◆ Data provided ◆

►

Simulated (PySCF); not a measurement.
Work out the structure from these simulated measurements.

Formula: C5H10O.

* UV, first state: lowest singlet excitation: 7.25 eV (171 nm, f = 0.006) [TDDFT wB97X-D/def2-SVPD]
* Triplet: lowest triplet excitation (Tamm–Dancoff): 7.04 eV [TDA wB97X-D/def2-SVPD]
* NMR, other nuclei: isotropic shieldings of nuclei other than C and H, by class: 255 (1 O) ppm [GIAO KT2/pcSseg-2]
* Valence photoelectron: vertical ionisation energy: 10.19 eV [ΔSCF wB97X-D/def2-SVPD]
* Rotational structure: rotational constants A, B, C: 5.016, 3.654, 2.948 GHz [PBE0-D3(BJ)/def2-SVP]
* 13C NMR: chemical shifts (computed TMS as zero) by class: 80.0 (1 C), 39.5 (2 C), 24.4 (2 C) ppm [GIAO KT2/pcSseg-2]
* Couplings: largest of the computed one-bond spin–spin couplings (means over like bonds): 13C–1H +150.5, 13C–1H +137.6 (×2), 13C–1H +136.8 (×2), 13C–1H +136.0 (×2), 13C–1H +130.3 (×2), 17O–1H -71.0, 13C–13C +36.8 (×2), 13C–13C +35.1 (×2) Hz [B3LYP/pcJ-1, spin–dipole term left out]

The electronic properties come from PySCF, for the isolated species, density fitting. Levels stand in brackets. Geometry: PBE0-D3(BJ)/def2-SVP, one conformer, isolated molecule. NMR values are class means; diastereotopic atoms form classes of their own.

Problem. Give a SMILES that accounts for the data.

◄

Within the listing above, the range opens at the line with "Formula: C5H10O." and closes at the line with "O) ppm [GIAO KT2/pcSseg-2]". Reproduce exactly the lines of that range, including both ends.

Formula: C5H10O.

* UV, first state: lowest singlet excitation: 7.25 eV (171 nm, f = 0.006) [TDDFT wB97X-D/def2-SVPD]
* Triplet: lowest triplet excitation (Tamm–Dancoff): 7.04 eV [TDA wB97X-D/def2-SVPD]
* NMR, other nuclei: isotropic shieldings of nuclei other than C and H, by class: 255 (1 O) ppm [GIAO KT2/pcSseg-2]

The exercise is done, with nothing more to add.